**WORK REQUEST**: Copy word for word, please, the lines of the entries below running from the one containing "2 inputs are" to the one containing "The geometry is", both ends included.

**SUPPLIED MATERIAL**:
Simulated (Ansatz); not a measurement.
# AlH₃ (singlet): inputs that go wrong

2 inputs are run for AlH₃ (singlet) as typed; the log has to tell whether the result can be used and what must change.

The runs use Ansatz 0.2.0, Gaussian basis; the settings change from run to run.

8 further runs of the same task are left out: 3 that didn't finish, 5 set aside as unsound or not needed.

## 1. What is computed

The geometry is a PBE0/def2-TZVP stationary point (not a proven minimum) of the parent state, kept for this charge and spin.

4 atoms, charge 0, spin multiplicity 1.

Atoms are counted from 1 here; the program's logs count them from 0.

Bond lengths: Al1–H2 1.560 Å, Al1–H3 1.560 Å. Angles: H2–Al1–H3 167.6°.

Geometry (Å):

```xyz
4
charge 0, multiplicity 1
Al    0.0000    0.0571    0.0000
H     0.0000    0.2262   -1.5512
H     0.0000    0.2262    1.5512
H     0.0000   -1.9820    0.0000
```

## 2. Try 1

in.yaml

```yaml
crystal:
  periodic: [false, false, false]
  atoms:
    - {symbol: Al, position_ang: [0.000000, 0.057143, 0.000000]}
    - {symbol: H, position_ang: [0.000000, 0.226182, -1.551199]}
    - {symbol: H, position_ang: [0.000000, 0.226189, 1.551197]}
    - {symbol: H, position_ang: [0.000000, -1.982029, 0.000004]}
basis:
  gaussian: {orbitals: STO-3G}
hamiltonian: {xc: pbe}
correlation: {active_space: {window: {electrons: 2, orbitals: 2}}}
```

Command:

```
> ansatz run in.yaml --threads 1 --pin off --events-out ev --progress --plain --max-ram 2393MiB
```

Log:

**WRITTEN RESPONSE**:
2 inputs are run for AlH₃ (singlet) as typed; the log has to tell whether the result can be used and what must change.

The runs use Ansatz 0.2.0, Gaussian basis; the settings change from run to run.

8 further runs of the same task are left out: 3 that didn't finish, 5 set aside as unsound or not needed.

## 1. What is computed

The geometry is a PBE0/def2-TZVP stationary point (not a proven minimum) of the parent state, kept for this charge and spin.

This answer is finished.